Segment Open

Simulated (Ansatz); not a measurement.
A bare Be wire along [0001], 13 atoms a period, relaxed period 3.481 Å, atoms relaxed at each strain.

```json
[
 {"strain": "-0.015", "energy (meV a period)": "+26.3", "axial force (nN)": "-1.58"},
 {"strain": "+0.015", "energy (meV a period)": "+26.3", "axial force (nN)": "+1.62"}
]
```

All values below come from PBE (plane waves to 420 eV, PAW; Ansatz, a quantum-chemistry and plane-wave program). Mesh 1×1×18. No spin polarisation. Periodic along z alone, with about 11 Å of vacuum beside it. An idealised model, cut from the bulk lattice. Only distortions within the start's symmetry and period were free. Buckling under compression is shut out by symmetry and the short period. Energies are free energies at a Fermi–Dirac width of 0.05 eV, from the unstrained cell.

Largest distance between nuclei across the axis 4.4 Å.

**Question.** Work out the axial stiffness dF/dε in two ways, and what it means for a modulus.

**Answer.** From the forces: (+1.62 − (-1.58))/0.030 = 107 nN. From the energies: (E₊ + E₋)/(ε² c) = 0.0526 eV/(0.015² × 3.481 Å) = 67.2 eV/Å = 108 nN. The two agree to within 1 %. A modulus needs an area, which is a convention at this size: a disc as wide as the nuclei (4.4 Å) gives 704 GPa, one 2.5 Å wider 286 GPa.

Segment Closed

• _REQUIRED ACTION_
Would you restate every record word for word?

• _ANSWER BOX_
Simulated (Ansatz); not a measurement.
A bare Be wire along [0001], 13 atoms a period, relaxed period 3.481 Å, atoms relaxed at each strain.

```json
[
 {"strain": "-0.015", "energy (meV a period)": "+26.3", "axial force (nN)": "-1.58"},
 {"strain": "+0.015", "energy (meV a period)": "+26.3", "axial force (nN)": "+1.62"}
]
```

All values below come from PBE (plane waves to 420 eV, PAW; Ansatz, a quantum-chemistry and plane-wave program). Mesh 1×1×18. No spin polarisation. Periodic along z alone, with about 11 Å of vacuum beside it. An idealised model, cut from the bulk lattice. Only distortions within the start's symmetry and period were free. Buckling under compression is shut out by symmetry and the short period. Energies are free energies at a Fermi–Dirac width of 0.05 eV, from the unstrained cell.

Largest distance between nuclei across the axis 4.4 Å.

**Question.** Work out the axial stiffness dF/dε in two ways, and what it means for a modulus.

**Answer.** From the forces: (+1.62 − (-1.58))/0.030 = 107 nN. From the energies: (E₊ + E₋)/(ε² c) = 0.0526 eV/(0.015² × 3.481 Å) = 67.2 eV/Å = 108 nN. The two agree to within 1 %. A modulus needs an area, which is a convention at this size: a disc as wide as the nuclei (4.4 Å) gives 704 GPa, one 2.5 Å wider 286 GPa.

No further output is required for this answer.